### Given information
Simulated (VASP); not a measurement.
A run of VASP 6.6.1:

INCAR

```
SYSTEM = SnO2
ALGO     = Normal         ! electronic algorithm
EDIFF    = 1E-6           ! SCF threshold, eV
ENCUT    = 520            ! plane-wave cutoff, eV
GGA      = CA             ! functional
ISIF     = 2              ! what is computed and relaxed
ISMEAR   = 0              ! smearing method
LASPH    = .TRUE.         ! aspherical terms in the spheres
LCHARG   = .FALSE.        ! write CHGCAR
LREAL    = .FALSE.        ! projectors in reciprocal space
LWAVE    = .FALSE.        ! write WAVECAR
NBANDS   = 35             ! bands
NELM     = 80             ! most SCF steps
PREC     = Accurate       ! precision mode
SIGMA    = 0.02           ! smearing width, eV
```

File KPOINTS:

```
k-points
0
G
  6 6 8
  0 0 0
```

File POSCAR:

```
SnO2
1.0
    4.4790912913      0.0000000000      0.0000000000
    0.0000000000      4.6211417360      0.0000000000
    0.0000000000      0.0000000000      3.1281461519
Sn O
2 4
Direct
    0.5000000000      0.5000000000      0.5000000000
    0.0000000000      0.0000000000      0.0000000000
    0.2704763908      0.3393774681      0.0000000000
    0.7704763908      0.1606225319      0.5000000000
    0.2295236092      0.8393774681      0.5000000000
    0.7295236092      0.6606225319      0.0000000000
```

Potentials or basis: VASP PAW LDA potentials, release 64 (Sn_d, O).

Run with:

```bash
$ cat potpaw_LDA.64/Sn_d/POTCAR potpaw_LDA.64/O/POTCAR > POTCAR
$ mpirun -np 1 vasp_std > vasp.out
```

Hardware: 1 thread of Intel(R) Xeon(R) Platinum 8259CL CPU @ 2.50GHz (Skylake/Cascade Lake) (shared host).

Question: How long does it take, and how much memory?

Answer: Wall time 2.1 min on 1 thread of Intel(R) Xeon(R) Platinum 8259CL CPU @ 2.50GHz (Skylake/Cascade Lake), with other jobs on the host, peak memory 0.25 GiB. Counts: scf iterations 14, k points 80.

### Required action
Return, word for word, every line from the top of the entries down to the line that holds "Question: How long", both included.

### Written response
Simulated (VASP); not a measurement.
A run of VASP 6.6.1:

INCAR

```
SYSTEM = SnO2
ALGO     = Normal         ! electronic algorithm
EDIFF    = 1E-6           ! SCF threshold, eV
ENCUT    = 520            ! plane-wave cutoff, eV
GGA      = CA             ! functional
ISIF     = 2              ! what is computed and relaxed
ISMEAR   = 0              ! smearing method
LASPH    = .TRUE.         ! aspherical terms in the spheres
LCHARG   = .FALSE.        ! write CHGCAR
LREAL    = .FALSE.        ! projectors in reciprocal space
LWAVE    = .FALSE.        ! write WAVECAR
NBANDS   = 35             ! bands
NELM     = 80             ! most SCF steps
PREC     = Accurate       ! precision mode
SIGMA    = 0.02           ! smearing width, eV
```

File KPOINTS:

```
k-points
0
G
  6 6 8
  0 0 0
```

File POSCAR:

```
SnO2
1.0
    4.4790912913      0.0000000000      0.0000000000
    0.0000000000      4.6211417360      0.0000000000
    0.0000000000      0.0000000000      3.1281461519
Sn O
2 4
Direct
    0.5000000000      0.5000000000      0.5000000000
    0.0000000000      0.0000000000      0.0000000000
    0.2704763908      0.3393774681      0.0000000000
    0.7704763908      0.1606225319      0.5000000000
    0.2295236092      0.8393774681      0.5000000000
    0.7295236092      0.6606225319      0.0000000000
```

Potentials or basis: VASP PAW LDA potentials, release 64 (Sn_d, O).

Run with:

```bash
$ cat potpaw_LDA.64/Sn_d/POTCAR potpaw_LDA.64/O/POTCAR > POTCAR
$ mpirun -np 1 vasp_std > vasp.out
```

Hardware: 1 thread of Intel(R) Xeon(R) Platinum 8259CL CPU @ 2.50GHz (Skylake/Cascade Lake) (shared host).

Question: How long does it take, and how much memory?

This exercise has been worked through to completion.